▶ Entries shown
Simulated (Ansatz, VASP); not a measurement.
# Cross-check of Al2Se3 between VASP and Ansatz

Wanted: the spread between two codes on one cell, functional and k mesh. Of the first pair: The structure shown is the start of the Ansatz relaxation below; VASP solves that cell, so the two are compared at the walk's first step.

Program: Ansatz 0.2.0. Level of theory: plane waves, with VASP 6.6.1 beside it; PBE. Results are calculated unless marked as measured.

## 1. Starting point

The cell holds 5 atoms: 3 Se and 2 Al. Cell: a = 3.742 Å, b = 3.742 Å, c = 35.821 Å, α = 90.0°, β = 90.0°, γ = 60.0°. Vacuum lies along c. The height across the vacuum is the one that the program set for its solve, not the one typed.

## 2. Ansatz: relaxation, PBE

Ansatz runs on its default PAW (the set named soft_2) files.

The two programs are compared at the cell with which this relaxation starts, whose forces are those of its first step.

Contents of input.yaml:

▶ Required action
Copy every entry exactly as it is given.

▶ Exercise answer
Simulated (Ansatz, VASP); not a measurement.
# Cross-check of Al2Se3 between VASP and Ansatz

Wanted: the spread between two codes on one cell, functional and k mesh. Of the first pair: The structure shown is the start of the Ansatz relaxation below; VASP solves that cell, so the two are compared at the walk's first step.

Program: Ansatz 0.2.0. Level of theory: plane waves, with VASP 6.6.1 beside it; PBE. Results are calculated unless marked as measured.

## 1. Starting point

The cell holds 5 atoms: 3 Se and 2 Al. Cell: a = 3.742 Å, b = 3.742 Å, c = 35.821 Å, α = 90.0°, β = 90.0°, γ = 60.0°. Vacuum lies along c. The height across the vacuum is the one that the program set for its solve, not the one typed.

## 2. Ansatz: relaxation, PBE

Ansatz runs on its default PAW (the set named soft_2) files.

The two programs are compared at the cell with which this relaxation starts, whose forces are those of its first step.

Contents of input.yaml:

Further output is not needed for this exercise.